__Work order__
Reproduce exactly the lines below, from the first through the one containing "The runs that", and nothing more.

__Supplied information__
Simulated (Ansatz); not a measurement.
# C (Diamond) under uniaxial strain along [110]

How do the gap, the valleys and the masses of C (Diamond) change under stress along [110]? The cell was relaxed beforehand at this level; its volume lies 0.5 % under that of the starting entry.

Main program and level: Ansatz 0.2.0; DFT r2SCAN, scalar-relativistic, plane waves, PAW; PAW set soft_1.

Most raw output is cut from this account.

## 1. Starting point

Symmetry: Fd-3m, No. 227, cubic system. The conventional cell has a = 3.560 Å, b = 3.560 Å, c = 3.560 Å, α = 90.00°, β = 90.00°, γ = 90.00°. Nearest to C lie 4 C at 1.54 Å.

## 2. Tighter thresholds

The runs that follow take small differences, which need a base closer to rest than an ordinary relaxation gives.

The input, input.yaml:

__Exercise solution__
Simulated (Ansatz); not a measurement.
# C (Diamond) under uniaxial strain along [110]

How do the gap, the valleys and the masses of C (Diamond) change under stress along [110]? The cell was relaxed beforehand at this level; its volume lies 0.5 % under that of the starting entry.

Main program and level: Ansatz 0.2.0; DFT r2SCAN, scalar-relativistic, plane waves, PAW; PAW set soft_1.

Most raw output is cut from this account.

## 1. Starting point

Symmetry: Fd-3m, No. 227, cubic system. The conventional cell has a = 3.560 Å, b = 3.560 Å, c = 3.560 Å, α = 90.00°, β = 90.00°, γ = 90.00°. Nearest to C lie 4 C at 1.54 Å.

## 2. Tighter thresholds

The runs that follow take small differences, which need a base closer to rest than an ordinary relaxation gives.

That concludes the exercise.